---------- SOURCE MATERIAL ----------

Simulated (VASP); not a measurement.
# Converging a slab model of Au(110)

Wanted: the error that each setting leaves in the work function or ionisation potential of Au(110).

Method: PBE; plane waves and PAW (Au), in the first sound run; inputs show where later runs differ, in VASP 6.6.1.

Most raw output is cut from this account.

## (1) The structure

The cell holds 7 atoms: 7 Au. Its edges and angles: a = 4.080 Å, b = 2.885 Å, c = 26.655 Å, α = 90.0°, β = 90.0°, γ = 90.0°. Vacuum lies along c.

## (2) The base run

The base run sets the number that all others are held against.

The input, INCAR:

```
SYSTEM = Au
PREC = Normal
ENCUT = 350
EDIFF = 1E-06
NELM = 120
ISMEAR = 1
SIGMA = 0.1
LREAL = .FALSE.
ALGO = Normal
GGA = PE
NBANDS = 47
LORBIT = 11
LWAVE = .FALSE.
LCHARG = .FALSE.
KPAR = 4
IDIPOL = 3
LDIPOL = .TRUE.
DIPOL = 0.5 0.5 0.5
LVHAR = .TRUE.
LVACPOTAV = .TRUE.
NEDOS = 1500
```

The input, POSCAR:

----------

EXERCISE: Quote each line of the listing above exactly.

ANSWER AREA:
Simulated (VASP); not a measurement.
# Converging a slab model of Au(110)

Wanted: the error that each setting leaves in the work function or ionisation potential of Au(110).

Method: PBE; plane waves and PAW (Au), in the first sound run; inputs show where later runs differ, in VASP 6.6.1.

Most raw output is cut from this account.

## (1) The structure

The cell holds 7 atoms: 7 Au. Its edges and angles: a = 4.080 Å, b = 2.885 Å, c = 26.655 Å, α = 90.0°, β = 90.0°, γ = 90.0°. Vacuum lies along c.

## (2) The base run

The base run sets the number that all others are held against.

The input, INCAR:

```
SYSTEM = Au
PREC = Normal
ENCUT = 350
EDIFF = 1E-06
NELM = 120
ISMEAR = 1
SIGMA = 0.1
LREAL = .FALSE.
ALGO = Normal
GGA = PE
NBANDS = 47
LORBIT = 11
LWAVE = .FALSE.
LCHARG = .FALSE.
KPAR = 4
IDIPOL = 3
LDIPOL = .TRUE.
DIPOL = 0.5 0.5 0.5
LVHAR = .TRUE.
LVACPOTAV = .TRUE.
NEDOS = 1500
```

The input, POSCAR:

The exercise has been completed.